▶ ASSIGNED TASK
Repeat exactly the lines of the listing below, please, starting with the first and ending with the line containing "Frames 0.5 fs"; leave out the rest.

▶ INFORMATION PROVIDED
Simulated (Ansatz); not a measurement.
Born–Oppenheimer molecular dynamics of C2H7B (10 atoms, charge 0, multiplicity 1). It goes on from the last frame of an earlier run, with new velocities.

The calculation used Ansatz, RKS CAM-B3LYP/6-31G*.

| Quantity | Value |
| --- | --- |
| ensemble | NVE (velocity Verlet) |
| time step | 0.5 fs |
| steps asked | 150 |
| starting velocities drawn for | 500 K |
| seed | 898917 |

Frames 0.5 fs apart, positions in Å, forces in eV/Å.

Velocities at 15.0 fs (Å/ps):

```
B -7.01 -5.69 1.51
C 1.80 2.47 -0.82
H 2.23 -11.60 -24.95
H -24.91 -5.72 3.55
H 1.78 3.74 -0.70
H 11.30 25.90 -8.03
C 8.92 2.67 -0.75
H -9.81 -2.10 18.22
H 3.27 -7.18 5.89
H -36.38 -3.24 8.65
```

▶ TASK OUTPUT
Simulated (Ansatz); not a measurement.
Born–Oppenheimer molecular dynamics of C2H7B (10 atoms, charge 0, multiplicity 1). It goes on from the last frame of an earlier run, with new velocities.

The calculation used Ansatz, RKS CAM-B3LYP/6-31G*.

| Quantity | Value |
| --- | --- |
| ensemble | NVE (velocity Verlet) |
| time step | 0.5 fs |
| steps asked | 150 |
| starting velocities drawn for | 500 K |
| seed | 898917 |

Frames 0.5 fs apart, positions in Å, forces in eV/Å.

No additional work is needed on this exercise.